Using the entries below, output each line exactly from the first through the one that contains "This step: DFT, PBE, plane-wave".

== Segment start ==
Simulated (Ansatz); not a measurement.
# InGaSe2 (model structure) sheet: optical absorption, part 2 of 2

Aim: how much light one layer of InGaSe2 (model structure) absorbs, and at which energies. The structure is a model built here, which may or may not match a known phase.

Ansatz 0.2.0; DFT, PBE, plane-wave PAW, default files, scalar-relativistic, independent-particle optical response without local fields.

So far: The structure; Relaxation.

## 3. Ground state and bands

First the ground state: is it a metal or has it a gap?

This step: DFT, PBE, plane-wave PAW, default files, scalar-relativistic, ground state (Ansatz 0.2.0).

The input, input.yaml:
== Segment end ==

## EXERCISE RESPONSE
Simulated (Ansatz); not a measurement.
# InGaSe2 (model structure) sheet: optical absorption, part 2 of 2

Aim: how much light one layer of InGaSe2 (model structure) absorbs, and at which energies. The structure is a model built here, which may or may not match a known phase.

Ansatz 0.2.0; DFT, PBE, plane-wave PAW, default files, scalar-relativistic, independent-particle optical response without local fields.

So far: The structure; Relaxation.

## 3. Ground state and bands

First the ground state: is it a metal or has it a gap?

This step: DFT, PBE, plane-wave PAW, default files, scalar-relativistic, ground state (Ansatz 0.2.0).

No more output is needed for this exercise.